> **ACTIVITY**
Make an exact copy of the lines starting at the top of the listing below and ending at the line that contains "Program: Ansatz 0.2.0", inclusive.

> **DATA TO EXAMINE**
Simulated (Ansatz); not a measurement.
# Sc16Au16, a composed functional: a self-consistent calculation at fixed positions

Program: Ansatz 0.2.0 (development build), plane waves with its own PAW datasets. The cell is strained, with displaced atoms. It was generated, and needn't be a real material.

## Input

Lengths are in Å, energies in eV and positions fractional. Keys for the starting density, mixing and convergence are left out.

> **EXERCISE SOLUTION**
Simulated (Ansatz); not a measurement.
# Sc16Au16, a composed functional: a self-consistent calculation at fixed positions

Program: Ansatz 0.2.0 (development build), plane waves with its own PAW datasets. The cell is strained, with displaced atoms. It was generated, and needn't be a real material.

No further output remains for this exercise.